(INPUT DATA Opens)
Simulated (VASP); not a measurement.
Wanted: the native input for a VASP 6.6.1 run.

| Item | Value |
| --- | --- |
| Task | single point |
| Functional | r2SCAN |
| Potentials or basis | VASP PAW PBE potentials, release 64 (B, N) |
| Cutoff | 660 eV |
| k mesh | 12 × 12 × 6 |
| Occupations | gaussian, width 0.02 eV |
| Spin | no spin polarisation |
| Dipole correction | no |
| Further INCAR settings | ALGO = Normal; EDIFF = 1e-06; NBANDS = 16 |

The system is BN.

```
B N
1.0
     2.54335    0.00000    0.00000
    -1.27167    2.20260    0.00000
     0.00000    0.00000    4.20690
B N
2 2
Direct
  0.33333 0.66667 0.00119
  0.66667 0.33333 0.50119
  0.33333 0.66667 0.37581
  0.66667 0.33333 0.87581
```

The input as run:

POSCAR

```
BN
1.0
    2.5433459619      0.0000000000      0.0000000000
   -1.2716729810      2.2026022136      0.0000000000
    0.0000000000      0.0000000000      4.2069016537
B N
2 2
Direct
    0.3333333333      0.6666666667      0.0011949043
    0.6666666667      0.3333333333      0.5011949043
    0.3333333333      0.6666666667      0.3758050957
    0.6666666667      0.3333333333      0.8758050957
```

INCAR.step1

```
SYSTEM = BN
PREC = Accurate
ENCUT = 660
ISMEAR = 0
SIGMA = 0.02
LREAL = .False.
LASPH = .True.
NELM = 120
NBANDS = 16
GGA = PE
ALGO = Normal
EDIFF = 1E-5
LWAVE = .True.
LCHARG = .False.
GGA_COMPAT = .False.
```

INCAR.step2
(INPUT DATA Closes)

## REQUIRED ACTION
Return the data in full, with each line kept exactly as it is.

## TASK OUTPUT
Simulated (VASP); not a measurement.
Wanted: the native input for a VASP 6.6.1 run.

| Item | Value |
| --- | --- |
| Task | single point |
| Functional | r2SCAN |
| Potentials or basis | VASP PAW PBE potentials, release 64 (B, N) |
| Cutoff | 660 eV |
| k mesh | 12 × 12 × 6 |
| Occupations | gaussian, width 0.02 eV |
| Spin | no spin polarisation |
| Dipole correction | no |
| Further INCAR settings | ALGO = Normal; EDIFF = 1e-06; NBANDS = 16 |

The system is BN.

```
B N
1.0
     2.54335    0.00000    0.00000
    -1.27167    2.20260    0.00000
     0.00000    0.00000    4.20690
B N
2 2
Direct
  0.33333 0.66667 0.00119
  0.66667 0.33333 0.50119
  0.33333 0.66667 0.37581
  0.66667 0.33333 0.87581
```

The input as run:

POSCAR

```
BN
1.0
    2.5433459619      0.0000000000      0.0000000000
   -1.2716729810      2.2026022136      0.0000000000
    0.0000000000      0.0000000000      4.2069016537
B N
2 2
Direct
    0.3333333333      0.6666666667      0.0011949043
    0.6666666667      0.3333333333      0.5011949043
    0.3333333333      0.6666666667      0.3758050957
    0.6666666667      0.3333333333      0.8758050957
```

INCAR.step1

```
SYSTEM = BN
PREC = Accurate
ENCUT = 660
ISMEAR = 0
SIGMA = 0.02
LREAL = .False.
LASPH = .True.
NELM = 120
NBANDS = 16
GGA = PE
ALGO = Normal
EDIFF = 1E-5
LWAVE = .True.
LCHARG = .False.
GGA_COMPAT = .False.
```

INCAR.step2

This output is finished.